Write out all entries word for word.

**Study material**

------------

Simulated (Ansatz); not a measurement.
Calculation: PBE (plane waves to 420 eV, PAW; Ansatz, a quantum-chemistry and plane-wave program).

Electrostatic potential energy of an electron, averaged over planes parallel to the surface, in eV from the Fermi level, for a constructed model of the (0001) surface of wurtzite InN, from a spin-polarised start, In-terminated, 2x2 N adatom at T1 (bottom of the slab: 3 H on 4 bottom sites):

------------

**Worked solution**
Simulated (Ansatz); not a measurement.
Calculation: PBE (plane waves to 420 eV, PAW; Ansatz, a quantum-chemistry and plane-wave program).

Electrostatic potential energy of an electron, averaged over planes parallel to the surface, in eV from the Fermi level, for a constructed model of the (0001) surface of wurtzite InN, from a spin-polarised start, In-terminated, 2x2 N adatom at T1 (bottom of the slab: 3 H on 4 bottom sites):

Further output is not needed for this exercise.